▶ _INFORMATION PROVIDED_
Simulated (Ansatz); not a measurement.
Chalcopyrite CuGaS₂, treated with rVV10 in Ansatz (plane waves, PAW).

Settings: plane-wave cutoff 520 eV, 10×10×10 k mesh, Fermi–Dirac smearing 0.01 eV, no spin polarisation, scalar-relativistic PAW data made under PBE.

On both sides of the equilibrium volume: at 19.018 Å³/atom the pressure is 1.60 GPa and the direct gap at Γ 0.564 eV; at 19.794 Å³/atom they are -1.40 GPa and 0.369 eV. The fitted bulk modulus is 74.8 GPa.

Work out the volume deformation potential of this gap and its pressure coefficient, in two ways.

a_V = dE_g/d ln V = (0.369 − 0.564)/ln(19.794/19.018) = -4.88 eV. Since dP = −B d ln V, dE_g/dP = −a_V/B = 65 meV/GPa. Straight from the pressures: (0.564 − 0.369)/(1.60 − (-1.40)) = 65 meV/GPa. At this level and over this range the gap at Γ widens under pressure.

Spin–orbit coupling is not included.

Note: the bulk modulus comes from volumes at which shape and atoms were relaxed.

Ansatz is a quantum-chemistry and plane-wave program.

▶ _WORK ITEM_
Extract the lines above, from the first one through the one containing "Note: the bulk", and return only those, unchanged.

▶ _ANSWER AREA_
Simulated (Ansatz); not a measurement.
Chalcopyrite CuGaS₂, treated with rVV10 in Ansatz (plane waves, PAW).

Settings: plane-wave cutoff 520 eV, 10×10×10 k mesh, Fermi–Dirac smearing 0.01 eV, no spin polarisation, scalar-relativistic PAW data made under PBE.

On both sides of the equilibrium volume: at 19.018 Å³/atom the pressure is 1.60 GPa and the direct gap at Γ 0.564 eV; at 19.794 Å³/atom they are -1.40 GPa and 0.369 eV. The fitted bulk modulus is 74.8 GPa.

Work out the volume deformation potential of this gap and its pressure coefficient, in two ways.

a_V = dE_g/d ln V = (0.369 − 0.564)/ln(19.794/19.018) = -4.88 eV. Since dP = −B d ln V, dE_g/dP = −a_V/B = 65 meV/GPa. Straight from the pressures: (0.564 − 0.369)/(1.60 − (-1.40)) = 65 meV/GPa. At this level and over this range the gap at Γ widens under pressure.

Spin–orbit coupling is not included.

Note: the bulk modulus comes from volumes at which shape and atoms were relaxed.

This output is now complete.